**BRIEF**
Every record here needs to be retyped exactly.

MATERIAL SUPPLIED Start Marker

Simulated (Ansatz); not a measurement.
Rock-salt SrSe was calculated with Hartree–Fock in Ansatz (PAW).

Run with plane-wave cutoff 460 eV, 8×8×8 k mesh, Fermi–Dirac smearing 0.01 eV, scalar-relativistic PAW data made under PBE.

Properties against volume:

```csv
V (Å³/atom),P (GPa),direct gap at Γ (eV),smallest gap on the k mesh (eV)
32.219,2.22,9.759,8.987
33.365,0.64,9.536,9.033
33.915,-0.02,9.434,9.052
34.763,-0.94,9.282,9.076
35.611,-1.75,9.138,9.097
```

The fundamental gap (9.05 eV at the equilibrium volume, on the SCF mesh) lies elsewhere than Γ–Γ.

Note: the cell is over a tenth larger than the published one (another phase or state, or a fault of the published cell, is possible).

MATERIAL SUPPLIED End Marker

**TASK OUTPUT**
Simulated (Ansatz); not a measurement.
Rock-salt SrSe was calculated with Hartree–Fock in Ansatz (PAW).

Run with plane-wave cutoff 460 eV, 8×8×8 k mesh, Fermi–Dirac smearing 0.01 eV, scalar-relativistic PAW data made under PBE.

Properties against volume:

```csv
V (Å³/atom),P (GPa),direct gap at Γ (eV),smallest gap on the k mesh (eV)
32.219,2.22,9.759,8.987
33.365,0.64,9.536,9.033
33.915,-0.02,9.434,9.052
34.763,-0.94,9.282,9.076
35.611,-1.75,9.138,9.097
```

The fundamental gap (9.05 eV at the equilibrium volume, on the SCF mesh) lies elsewhere than Γ–Γ.

Note: the cell is over a tenth larger than the published one (another phase or state, or a fault of the published cell, is possible).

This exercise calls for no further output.